--------------------

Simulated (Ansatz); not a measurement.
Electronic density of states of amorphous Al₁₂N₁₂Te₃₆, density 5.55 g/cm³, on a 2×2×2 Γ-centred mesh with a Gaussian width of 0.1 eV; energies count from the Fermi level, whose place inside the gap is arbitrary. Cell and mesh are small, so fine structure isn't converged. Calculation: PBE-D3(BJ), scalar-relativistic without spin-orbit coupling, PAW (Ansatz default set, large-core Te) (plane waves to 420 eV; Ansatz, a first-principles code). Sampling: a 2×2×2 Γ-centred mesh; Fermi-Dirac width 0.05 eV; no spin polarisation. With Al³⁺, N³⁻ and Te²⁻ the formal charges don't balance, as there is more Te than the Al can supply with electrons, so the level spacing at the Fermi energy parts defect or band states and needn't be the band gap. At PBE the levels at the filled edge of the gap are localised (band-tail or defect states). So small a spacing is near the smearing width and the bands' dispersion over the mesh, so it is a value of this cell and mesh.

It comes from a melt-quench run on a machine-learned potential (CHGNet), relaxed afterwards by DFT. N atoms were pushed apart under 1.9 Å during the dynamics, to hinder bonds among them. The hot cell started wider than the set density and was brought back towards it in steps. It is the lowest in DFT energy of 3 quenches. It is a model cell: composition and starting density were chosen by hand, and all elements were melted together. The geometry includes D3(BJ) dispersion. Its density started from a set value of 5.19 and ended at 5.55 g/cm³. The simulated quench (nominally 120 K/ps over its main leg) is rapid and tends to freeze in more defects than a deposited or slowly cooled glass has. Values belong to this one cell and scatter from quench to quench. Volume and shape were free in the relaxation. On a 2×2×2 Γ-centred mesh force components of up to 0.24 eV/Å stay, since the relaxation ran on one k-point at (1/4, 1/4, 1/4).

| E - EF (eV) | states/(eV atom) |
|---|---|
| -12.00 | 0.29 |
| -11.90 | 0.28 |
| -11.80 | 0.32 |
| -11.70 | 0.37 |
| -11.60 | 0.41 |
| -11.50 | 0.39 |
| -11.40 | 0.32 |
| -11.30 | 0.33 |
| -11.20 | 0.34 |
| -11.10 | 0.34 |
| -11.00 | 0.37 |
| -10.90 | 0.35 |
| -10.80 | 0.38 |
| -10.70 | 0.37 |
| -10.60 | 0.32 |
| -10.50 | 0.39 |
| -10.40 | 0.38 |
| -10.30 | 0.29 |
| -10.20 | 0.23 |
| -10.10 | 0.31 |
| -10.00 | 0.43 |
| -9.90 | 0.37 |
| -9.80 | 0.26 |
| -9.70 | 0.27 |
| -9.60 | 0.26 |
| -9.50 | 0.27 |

--------------------

**Work task**
Return the entries exactly through the "Electronic density of" line.

**Response**
Simulated (Ansatz); not a measurement.
Electronic density of states of amorphous Al₁₂N₁₂Te₃₆, density 5.55 g/cm³, on a 2×2×2 Γ-centred mesh with a Gaussian width of 0.1 eV; energies count from the Fermi level, whose place inside the gap is arbitrary. Cell and mesh are small, so fine structure isn't converged. Calculation: PBE-D3(BJ), scalar-relativistic without spin-orbit coupling, PAW (Ansatz default set, large-core Te) (plane waves to 420 eV; Ansatz, a first-principles code). Sampling: a 2×2×2 Γ-centred mesh; Fermi-Dirac width 0.05 eV; no spin polarisation. With Al³⁺, N³⁻ and Te²⁻ the formal charges don't balance, as there is more Te than the Al can supply with electrons, so the level spacing at the Fermi energy parts defect or band states and needn't be the band gap. At PBE the levels at the filled edge of the gap are localised (band-tail or defect states). So small a spacing is near the smearing width and the bands' dispersion over the mesh, so it is a value of this cell and mesh.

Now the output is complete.